→ Given information
• • • • • • •
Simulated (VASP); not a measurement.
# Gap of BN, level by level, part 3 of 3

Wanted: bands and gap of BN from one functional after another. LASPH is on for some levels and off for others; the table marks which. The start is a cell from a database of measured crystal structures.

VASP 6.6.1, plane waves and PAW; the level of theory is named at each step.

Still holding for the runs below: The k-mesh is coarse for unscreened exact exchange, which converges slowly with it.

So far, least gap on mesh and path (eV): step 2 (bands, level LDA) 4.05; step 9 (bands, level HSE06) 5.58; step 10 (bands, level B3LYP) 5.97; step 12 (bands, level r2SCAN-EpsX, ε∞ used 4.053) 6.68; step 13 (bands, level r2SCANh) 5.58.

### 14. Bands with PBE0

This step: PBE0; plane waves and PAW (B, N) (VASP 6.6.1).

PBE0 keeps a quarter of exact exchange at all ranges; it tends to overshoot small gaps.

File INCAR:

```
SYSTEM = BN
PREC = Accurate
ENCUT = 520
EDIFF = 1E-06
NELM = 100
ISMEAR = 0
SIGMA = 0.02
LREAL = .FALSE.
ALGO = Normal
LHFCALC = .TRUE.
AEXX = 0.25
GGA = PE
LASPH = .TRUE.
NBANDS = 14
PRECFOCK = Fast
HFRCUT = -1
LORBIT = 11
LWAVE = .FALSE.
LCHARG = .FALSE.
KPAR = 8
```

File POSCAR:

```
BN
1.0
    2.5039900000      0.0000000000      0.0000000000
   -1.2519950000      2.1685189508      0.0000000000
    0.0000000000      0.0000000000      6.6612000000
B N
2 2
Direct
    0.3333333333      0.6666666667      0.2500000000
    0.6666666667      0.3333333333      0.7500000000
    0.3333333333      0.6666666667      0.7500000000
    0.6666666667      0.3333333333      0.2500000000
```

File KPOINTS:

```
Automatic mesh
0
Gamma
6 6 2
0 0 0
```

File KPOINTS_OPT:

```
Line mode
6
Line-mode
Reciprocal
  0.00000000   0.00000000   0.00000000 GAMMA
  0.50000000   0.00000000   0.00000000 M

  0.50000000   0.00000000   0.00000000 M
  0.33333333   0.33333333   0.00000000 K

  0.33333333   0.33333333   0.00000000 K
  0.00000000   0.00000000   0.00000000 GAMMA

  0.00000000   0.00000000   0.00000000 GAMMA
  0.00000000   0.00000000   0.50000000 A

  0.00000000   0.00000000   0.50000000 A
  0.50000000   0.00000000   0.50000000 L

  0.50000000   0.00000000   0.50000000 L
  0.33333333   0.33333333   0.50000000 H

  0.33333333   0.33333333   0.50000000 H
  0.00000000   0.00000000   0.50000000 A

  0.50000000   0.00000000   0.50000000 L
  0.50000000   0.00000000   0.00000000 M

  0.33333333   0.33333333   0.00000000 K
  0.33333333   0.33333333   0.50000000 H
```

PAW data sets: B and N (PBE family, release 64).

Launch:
• • • • • • •

→ Brief
The line containing "This step: PBE0;" marks the end: copy exactly every line from the top of the data above down to it, that line included.

→ Worked solution
Simulated (VASP); not a measurement.
# Gap of BN, level by level, part 3 of 3

Wanted: bands and gap of BN from one functional after another. LASPH is on for some levels and off for others; the table marks which. The start is a cell from a database of measured crystal structures.

VASP 6.6.1, plane waves and PAW; the level of theory is named at each step.

Still holding for the runs below: The k-mesh is coarse for unscreened exact exchange, which converges slowly with it.

So far, least gap on mesh and path (eV): step 2 (bands, level LDA) 4.05; step 9 (bands, level HSE06) 5.58; step 10 (bands, level B3LYP) 5.97; step 12 (bands, level r2SCAN-EpsX, ε∞ used 4.053) 6.68; step 13 (bands, level r2SCANh) 5.58.

### 14. Bands with PBE0

This step: PBE0; plane waves and PAW (B, N) (VASP 6.6.1).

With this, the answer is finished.